WORK ORDER ▸
Extract, unchanged, every line from the top of the material below through the line with "Atoms are coloured", and no more.

LISTED RECORDS ▸
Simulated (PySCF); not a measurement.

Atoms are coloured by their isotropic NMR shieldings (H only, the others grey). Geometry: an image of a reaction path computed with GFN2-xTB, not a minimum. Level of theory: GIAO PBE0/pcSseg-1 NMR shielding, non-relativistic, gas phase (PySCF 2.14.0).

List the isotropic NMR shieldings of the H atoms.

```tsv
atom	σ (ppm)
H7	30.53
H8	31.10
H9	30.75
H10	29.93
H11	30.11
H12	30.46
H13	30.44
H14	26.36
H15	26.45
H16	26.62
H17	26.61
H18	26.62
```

YOUR RESPONSE ▸
Simulated (PySCF); not a measurement.

Atoms are coloured by their isotropic NMR shieldings (H only, the others grey). Geometry: an image of a reaction path computed with GFN2-xTB, not a minimum. Level of theory: GIAO PBE0/pcSseg-1 NMR shielding, non-relativistic, gas phase (PySCF 2.14.0).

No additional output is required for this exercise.